## Exercise data
○ ○ ○
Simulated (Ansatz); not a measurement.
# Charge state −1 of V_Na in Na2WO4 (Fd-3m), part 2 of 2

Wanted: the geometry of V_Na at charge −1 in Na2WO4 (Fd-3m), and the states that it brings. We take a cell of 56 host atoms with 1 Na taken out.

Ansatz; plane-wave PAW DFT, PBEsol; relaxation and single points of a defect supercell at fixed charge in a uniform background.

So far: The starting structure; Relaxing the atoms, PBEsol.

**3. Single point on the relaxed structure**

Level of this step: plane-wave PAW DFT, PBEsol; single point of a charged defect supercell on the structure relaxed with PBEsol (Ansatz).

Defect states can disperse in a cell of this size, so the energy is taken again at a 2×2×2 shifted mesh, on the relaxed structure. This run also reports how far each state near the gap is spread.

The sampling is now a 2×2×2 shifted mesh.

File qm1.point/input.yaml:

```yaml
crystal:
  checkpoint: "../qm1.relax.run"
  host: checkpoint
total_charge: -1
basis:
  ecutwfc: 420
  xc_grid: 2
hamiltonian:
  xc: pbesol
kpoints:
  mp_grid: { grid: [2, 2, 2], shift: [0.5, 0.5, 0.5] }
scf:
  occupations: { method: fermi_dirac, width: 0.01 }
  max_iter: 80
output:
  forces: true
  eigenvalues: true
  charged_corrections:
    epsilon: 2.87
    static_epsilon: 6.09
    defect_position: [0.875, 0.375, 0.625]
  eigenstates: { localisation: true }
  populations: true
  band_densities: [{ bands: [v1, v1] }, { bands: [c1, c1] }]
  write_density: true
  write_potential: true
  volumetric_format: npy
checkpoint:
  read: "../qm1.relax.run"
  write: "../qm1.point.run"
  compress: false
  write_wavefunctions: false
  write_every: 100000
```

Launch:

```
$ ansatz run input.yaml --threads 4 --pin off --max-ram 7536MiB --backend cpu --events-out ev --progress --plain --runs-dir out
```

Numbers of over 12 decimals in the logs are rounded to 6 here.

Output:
○ ○ ○

Beginning at the line above that contains "Wanted: the geometry", return each line exactly through the line that contains "So far: The", and no others.

Wanted: the geometry of V_Na at charge −1 in Na2WO4 (Fd-3m), and the states that it brings. We take a cell of 56 host atoms with 1 Na taken out.

Ansatz; plane-wave PAW DFT, PBEsol; relaxation and single points of a defect supercell at fixed charge in a uniform background.

So far: The starting structure; Relaxing the atoms, PBEsol.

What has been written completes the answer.